● **Dataset entries**
=== Begin Enclosure ===
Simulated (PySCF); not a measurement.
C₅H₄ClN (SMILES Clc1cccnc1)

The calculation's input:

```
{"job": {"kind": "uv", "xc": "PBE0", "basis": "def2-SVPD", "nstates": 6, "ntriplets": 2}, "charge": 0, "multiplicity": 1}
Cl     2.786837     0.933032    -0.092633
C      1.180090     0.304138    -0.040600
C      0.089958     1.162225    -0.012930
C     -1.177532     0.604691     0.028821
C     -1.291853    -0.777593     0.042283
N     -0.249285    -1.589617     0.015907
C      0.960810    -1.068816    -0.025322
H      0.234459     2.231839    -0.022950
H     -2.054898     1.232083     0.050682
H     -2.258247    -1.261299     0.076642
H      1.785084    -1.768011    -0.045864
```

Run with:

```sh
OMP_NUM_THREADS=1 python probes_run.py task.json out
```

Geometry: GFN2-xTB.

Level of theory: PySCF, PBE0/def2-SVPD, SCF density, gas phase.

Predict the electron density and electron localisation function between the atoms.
=== End Enclosure ===

● **Task item**
All lines of the data above must be repeated exactly.

● **Your response**
Simulated (PySCF); not a measurement.
C₅H₄ClN (SMILES Clc1cccnc1)

The calculation's input:

```
{"job": {"kind": "uv", "xc": "PBE0", "basis": "def2-SVPD", "nstates": 6, "ntriplets": 2}, "charge": 0, "multiplicity": 1}
Cl     2.786837     0.933032    -0.092633
C      1.180090     0.304138    -0.040600
C      0.089958     1.162225    -0.012930
C     -1.177532     0.604691     0.028821
C     -1.291853    -0.777593     0.042283
N     -0.249285    -1.589617     0.015907
C      0.960810    -1.068816    -0.025322
H      0.234459     2.231839    -0.022950
H     -2.054898     1.232083     0.050682
H     -2.258247    -1.261299     0.076642
H      1.785084    -1.768011    -0.045864
```

Run with:

```sh
OMP_NUM_THREADS=1 python probes_run.py task.json out
```

Geometry: GFN2-xTB.

Level of theory: PySCF, PBE0/def2-SVPD, SCF density, gas phase.

Predict the electron density and electron localisation function between the atoms.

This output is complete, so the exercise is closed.